══════

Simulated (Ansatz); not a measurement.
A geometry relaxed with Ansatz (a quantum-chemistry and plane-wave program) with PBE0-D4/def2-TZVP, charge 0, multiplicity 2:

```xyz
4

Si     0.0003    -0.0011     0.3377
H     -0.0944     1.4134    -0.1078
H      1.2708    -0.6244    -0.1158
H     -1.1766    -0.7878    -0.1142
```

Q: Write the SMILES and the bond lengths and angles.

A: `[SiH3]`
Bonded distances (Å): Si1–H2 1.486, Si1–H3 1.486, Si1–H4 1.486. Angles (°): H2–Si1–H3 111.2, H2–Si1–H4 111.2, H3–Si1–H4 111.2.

══════

- [Work item]
Only certain lines are wanted. Please return exactly those from the top of the data through the line with "Q: Write the".

- [Task solution]
Simulated (Ansatz); not a measurement.
A geometry relaxed with Ansatz (a quantum-chemistry and plane-wave program) with PBE0-D4/def2-TZVP, charge 0, multiplicity 2:

```xyz
4

Si     0.0003    -0.0011     0.3377
H     -0.0944     1.4134    -0.1078
H      1.2708    -0.6244    -0.1158
H     -1.1766    -0.7878    -0.1142
```

Q: Write the SMILES and the bond lengths and angles.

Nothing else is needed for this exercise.